▶ _Action item_
All lines from the opening of the data to the line containing "Aim: follow the" must be returned unchanged, and only those lines.

▶ _Source information_
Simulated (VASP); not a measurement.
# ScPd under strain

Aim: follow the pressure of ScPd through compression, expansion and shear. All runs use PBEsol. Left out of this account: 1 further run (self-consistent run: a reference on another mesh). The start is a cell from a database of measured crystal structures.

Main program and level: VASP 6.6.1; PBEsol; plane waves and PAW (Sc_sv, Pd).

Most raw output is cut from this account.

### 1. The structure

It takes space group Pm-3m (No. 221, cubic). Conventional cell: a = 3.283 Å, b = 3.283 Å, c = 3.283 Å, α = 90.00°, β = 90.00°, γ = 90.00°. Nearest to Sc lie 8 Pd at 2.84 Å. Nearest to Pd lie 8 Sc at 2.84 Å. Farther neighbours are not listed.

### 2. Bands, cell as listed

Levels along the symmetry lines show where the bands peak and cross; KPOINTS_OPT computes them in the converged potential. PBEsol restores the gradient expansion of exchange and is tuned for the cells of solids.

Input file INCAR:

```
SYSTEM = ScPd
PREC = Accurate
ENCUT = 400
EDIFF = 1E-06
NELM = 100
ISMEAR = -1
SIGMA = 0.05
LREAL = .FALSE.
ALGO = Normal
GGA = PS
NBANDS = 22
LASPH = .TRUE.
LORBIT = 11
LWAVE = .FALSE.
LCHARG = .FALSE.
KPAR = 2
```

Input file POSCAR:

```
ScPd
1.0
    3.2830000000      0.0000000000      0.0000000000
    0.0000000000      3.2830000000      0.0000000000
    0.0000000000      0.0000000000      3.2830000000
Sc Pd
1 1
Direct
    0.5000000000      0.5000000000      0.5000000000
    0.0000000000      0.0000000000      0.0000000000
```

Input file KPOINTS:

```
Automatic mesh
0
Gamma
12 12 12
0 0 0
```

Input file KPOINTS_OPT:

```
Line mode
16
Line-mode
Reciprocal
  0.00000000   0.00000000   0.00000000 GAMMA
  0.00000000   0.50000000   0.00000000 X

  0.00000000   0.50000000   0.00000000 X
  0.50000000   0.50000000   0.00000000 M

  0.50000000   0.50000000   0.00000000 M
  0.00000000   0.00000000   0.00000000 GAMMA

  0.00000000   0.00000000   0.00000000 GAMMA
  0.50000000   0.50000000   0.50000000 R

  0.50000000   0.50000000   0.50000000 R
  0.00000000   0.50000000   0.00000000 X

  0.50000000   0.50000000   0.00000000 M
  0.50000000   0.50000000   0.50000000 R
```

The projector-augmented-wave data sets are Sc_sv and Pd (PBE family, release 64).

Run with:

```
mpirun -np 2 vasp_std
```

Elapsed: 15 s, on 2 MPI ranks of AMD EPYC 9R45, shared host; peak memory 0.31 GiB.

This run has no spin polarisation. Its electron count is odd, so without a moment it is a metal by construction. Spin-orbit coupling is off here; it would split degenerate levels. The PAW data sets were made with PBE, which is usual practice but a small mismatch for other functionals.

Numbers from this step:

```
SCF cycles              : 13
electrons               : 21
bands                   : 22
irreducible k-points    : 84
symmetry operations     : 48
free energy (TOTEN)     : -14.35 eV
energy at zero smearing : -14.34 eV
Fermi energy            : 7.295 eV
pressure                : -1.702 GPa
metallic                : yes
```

▶ _Written reply_
Simulated (VASP); not a measurement.
# ScPd under strain

Aim: follow the pressure of ScPd through compression, expansion and shear. All runs use PBEsol. Left out of this account: 1 further run (self-consistent run: a reference on another mesh). The start is a cell from a database of measured crystal structures.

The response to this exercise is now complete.